**********

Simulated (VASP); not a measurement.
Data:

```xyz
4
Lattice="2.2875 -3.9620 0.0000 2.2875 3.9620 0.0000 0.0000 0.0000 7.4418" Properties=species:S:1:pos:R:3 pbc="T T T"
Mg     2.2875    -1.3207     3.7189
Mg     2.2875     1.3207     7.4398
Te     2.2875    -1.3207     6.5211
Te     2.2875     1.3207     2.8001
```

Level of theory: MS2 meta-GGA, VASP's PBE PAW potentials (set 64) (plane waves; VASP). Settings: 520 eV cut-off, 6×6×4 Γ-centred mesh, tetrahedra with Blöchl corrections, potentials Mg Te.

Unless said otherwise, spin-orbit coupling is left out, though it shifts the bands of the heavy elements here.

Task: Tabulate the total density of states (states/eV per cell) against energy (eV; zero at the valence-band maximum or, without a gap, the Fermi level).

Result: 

**********

• ASSIGNMENT:
Given the data above, transcribe exactly the lines from the one containing "Level of theory: MS2" down to the one containing "Task: Tabulate the", and no others.

• PROBLEM SOLUTION:
Level of theory: MS2 meta-GGA, VASP's PBE PAW potentials (set 64) (plane waves; VASP). Settings: 520 eV cut-off, 6×6×4 Γ-centred mesh, tetrahedra with Blöchl corrections, potentials Mg Te.

Unless said otherwise, spin-orbit coupling is left out, though it shifts the bands of the heavy elements here.

Task: Tabulate the total density of states (states/eV per cell) against energy (eV; zero at the valence-band maximum or, without a gap, the Fermi level).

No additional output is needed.